**Exercise**:
Start at the first line of the material below and retype each line through the one containing "A freely propagating, adiabatic, planar", exactly.

**Available data**:
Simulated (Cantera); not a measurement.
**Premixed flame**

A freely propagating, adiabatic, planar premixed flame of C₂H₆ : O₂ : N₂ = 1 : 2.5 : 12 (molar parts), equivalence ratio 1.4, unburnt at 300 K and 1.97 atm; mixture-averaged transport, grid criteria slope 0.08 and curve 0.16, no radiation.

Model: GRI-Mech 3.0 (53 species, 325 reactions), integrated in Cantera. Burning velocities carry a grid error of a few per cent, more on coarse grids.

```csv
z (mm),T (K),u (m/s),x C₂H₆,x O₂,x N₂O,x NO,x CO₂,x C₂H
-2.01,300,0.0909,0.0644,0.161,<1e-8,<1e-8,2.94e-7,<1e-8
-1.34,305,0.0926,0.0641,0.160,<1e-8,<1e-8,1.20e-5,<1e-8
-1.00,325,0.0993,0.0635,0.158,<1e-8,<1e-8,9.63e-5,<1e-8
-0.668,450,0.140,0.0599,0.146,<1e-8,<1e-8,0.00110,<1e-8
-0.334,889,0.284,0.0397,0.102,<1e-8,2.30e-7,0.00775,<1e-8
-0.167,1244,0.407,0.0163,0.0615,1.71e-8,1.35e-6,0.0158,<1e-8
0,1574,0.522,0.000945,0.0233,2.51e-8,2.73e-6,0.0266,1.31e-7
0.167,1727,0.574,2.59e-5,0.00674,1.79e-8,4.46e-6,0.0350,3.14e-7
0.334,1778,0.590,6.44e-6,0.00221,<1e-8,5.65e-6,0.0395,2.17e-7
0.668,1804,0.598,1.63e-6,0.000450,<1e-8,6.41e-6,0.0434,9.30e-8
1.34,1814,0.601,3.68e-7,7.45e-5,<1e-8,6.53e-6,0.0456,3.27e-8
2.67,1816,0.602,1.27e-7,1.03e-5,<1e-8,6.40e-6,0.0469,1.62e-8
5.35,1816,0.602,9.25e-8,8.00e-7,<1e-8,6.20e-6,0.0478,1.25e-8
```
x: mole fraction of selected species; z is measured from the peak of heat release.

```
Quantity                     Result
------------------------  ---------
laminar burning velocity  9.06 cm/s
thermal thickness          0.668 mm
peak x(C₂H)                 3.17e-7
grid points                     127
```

**Exercise response**:
Simulated (Cantera); not a measurement.
**Premixed flame**

A freely propagating, adiabatic, planar premixed flame of C₂H₆ : O₂ : N₂ = 1 : 2.5 : 12 (molar parts), equivalence ratio 1.4, unburnt at 300 K and 1.97 atm; mixture-averaged transport, grid criteria slope 0.08 and curve 0.16, no radiation.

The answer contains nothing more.